TASK ITEM ::
Repeat the data below in full and exactly.

######

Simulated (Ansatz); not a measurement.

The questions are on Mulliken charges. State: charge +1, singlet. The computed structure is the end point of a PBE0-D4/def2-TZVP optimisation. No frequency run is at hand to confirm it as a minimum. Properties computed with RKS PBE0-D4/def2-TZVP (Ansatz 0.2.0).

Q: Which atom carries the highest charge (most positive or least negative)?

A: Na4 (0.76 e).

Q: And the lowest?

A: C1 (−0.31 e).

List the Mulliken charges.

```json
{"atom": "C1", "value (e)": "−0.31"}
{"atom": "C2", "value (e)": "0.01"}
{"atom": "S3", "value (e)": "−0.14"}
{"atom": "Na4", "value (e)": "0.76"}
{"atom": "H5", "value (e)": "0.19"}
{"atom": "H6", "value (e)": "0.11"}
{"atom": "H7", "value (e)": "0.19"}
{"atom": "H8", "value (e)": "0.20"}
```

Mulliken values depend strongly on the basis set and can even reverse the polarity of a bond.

######

ANSWER SPACE ::
Simulated (Ansatz); not a measurement.

The questions are on Mulliken charges. State: charge +1, singlet. The computed structure is the end point of a PBE0-D4/def2-TZVP optimisation. No frequency run is at hand to confirm it as a minimum. Properties computed with RKS PBE0-D4/def2-TZVP (Ansatz 0.2.0).

Q: Which atom carries the highest charge (most positive or least negative)?

A: Na4 (0.76 e).

Q: And the lowest?

A: C1 (−0.31 e).

List the Mulliken charges.

```json
{"atom": "C1", "value (e)": "−0.31"}
{"atom": "C2", "value (e)": "0.01"}
{"atom": "S3", "value (e)": "−0.14"}
{"atom": "Na4", "value (e)": "0.76"}
{"atom": "H5", "value (e)": "0.19"}
{"atom": "H6", "value (e)": "0.11"}
{"atom": "H7", "value (e)": "0.19"}
{"atom": "H8", "value (e)": "0.20"}
```

Mulliken values depend strongly on the basis set and can even reverse the polarity of a bond.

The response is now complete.